Using the data below, repeat all of it precisely.

....

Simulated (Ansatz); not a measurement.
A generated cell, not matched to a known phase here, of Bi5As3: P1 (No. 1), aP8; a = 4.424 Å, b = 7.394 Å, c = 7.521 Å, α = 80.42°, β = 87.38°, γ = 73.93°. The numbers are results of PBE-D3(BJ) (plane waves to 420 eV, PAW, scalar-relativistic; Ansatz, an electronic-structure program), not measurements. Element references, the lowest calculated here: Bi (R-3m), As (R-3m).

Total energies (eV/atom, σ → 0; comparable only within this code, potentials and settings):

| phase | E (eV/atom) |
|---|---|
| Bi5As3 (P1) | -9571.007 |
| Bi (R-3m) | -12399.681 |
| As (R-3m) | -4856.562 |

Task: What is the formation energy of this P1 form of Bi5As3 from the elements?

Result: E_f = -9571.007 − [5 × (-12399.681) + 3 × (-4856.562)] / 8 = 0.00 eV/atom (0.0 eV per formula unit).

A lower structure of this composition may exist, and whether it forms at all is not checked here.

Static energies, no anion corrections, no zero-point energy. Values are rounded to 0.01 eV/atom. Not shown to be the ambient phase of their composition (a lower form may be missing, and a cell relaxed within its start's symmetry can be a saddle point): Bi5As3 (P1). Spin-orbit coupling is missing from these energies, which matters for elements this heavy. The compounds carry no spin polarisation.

....

» EXPECTED ANSWER
Simulated (Ansatz); not a measurement.
A generated cell, not matched to a known phase here, of Bi5As3: P1 (No. 1), aP8; a = 4.424 Å, b = 7.394 Å, c = 7.521 Å, α = 80.42°, β = 87.38°, γ = 73.93°. The numbers are results of PBE-D3(BJ) (plane waves to 420 eV, PAW, scalar-relativistic; Ansatz, an electronic-structure program), not measurements. Element references, the lowest calculated here: Bi (R-3m), As (R-3m).

Total energies (eV/atom, σ → 0; comparable only within this code, potentials and settings):

| phase | E (eV/atom) |
|---|---|
| Bi5As3 (P1) | -9571.007 |
| Bi (R-3m) | -12399.681 |
| As (R-3m) | -4856.562 |

Task: What is the formation energy of this P1 form of Bi5As3 from the elements?

Result: E_f = -9571.007 − [5 × (-12399.681) + 3 × (-4856.562)] / 8 = 0.00 eV/atom (0.0 eV per formula unit).

A lower structure of this composition may exist, and whether it forms at all is not checked here.

Static energies, no anion corrections, no zero-point energy. Values are rounded to 0.01 eV/atom. Not shown to be the ambient phase of their composition (a lower form may be missing, and a cell relaxed within its start's symmetry can be a saddle point): Bi5As3 (P1). Spin-orbit coupling is missing from these energies, which matters for elements this heavy. The compounds carry no spin polarisation.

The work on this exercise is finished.